EXTRACTED INFORMATION:
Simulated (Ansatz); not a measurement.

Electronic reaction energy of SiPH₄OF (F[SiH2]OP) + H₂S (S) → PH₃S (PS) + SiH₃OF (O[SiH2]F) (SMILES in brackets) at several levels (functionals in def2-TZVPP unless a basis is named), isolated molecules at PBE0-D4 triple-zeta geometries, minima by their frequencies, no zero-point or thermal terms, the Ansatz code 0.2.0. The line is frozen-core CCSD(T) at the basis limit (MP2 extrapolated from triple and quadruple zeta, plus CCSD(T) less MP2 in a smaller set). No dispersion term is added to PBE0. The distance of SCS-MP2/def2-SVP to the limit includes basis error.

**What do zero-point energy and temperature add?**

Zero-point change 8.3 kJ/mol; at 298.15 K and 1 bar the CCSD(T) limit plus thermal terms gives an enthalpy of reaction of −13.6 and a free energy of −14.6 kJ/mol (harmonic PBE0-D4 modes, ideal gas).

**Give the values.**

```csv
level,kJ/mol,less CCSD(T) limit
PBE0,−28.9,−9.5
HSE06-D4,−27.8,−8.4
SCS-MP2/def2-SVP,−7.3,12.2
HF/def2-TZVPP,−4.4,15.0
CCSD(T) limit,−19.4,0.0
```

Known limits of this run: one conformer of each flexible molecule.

ACTIVITY: Copy the lines of the data above exactly as written, beginning with the line containing "Electronic reaction energy" and ending with the line containing "and temperature add?**", and leave out all other lines.

WRITTEN SOLUTION:
Electronic reaction energy of SiPH₄OF (F[SiH2]OP) + H₂S (S) → PH₃S (PS) + SiH₃OF (O[SiH2]F) (SMILES in brackets) at several levels (functionals in def2-TZVPP unless a basis is named), isolated molecules at PBE0-D4 triple-zeta geometries, minima by their frequencies, no zero-point or thermal terms, the Ansatz code 0.2.0. The line is frozen-core CCSD(T) at the basis limit (MP2 extrapolated from triple and quadruple zeta, plus CCSD(T) less MP2 in a smaller set). No dispersion term is added to PBE0. The distance of SCS-MP2/def2-SVP to the limit includes basis error.

**What do zero-point energy and temperature add?**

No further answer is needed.